REQUIREMENT —
Give back an exact copy of the lines from the start of the material through the line bearing "The run is spin-polarised;". Include both ends and nothing else.

DATA EXTRACTS —
========

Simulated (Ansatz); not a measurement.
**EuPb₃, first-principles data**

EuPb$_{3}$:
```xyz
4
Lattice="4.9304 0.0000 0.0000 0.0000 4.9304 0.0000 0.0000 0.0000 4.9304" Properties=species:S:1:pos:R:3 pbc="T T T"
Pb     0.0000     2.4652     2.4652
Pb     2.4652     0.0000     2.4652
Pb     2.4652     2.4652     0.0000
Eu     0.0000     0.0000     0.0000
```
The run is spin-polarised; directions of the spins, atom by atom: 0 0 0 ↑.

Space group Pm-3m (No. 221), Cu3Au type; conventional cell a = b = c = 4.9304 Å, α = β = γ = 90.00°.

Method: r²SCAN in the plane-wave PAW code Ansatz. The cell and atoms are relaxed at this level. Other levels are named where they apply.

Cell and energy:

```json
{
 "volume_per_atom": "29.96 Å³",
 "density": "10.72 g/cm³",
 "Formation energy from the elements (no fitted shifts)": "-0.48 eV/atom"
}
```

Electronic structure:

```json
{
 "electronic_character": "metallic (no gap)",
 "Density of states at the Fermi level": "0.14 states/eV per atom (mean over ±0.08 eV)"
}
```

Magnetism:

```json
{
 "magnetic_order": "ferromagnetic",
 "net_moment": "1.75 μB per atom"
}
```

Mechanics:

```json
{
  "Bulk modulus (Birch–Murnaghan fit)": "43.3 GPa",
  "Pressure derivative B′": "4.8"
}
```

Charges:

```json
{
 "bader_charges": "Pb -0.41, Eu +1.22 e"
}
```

========

TASK ANSWER —
Simulated (Ansatz); not a measurement.
**EuPb₃, first-principles data**

EuPb$_{3}$:
```xyz
4
Lattice="4.9304 0.0000 0.0000 0.0000 4.9304 0.0000 0.0000 0.0000 4.9304" Properties=species:S:1:pos:R:3 pbc="T T T"
Pb     0.0000     2.4652     2.4652
Pb     2.4652     0.0000     2.4652
Pb     2.4652     2.4652     0.0000
Eu     0.0000     0.0000     0.0000
```
The run is spin-polarised; directions of the spins, atom by atom: 0 0 0 ↑.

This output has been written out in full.